WORK ITEM
Please retype, unchanged, each line from the top of the material below through the line where "(C) NiS2, P2_1/c (Ni on 2a, S on 4e)" appears.

INFORMATION SHOWN
....................

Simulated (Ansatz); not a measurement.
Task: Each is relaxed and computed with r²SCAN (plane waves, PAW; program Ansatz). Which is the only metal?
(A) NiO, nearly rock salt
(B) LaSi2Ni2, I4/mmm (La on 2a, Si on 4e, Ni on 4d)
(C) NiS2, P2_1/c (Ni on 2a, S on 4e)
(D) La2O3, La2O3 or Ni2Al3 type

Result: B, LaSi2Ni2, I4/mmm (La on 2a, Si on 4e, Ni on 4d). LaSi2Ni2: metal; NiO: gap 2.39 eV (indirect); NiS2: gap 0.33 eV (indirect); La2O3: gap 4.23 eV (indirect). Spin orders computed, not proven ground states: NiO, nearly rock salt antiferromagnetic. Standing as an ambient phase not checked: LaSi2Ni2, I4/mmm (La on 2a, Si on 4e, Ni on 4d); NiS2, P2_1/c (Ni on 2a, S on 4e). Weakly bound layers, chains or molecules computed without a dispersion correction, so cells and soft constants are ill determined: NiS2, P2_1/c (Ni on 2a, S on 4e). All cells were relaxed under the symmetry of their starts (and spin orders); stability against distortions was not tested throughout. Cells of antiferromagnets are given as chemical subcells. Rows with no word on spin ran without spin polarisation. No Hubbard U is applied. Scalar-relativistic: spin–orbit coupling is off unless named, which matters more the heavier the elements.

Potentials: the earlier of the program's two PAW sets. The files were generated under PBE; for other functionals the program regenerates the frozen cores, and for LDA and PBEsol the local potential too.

....................

RESPONSE
Simulated (Ansatz); not a measurement.
Task: Each is relaxed and computed with r²SCAN (plane waves, PAW; program Ansatz). Which is the only metal?
(A) NiO, nearly rock salt
(B) LaSi2Ni2, I4/mmm (La on 2a, Si on 4e, Ni on 4d)
(C) NiS2, P2_1/c (Ni on 2a, S on 4e)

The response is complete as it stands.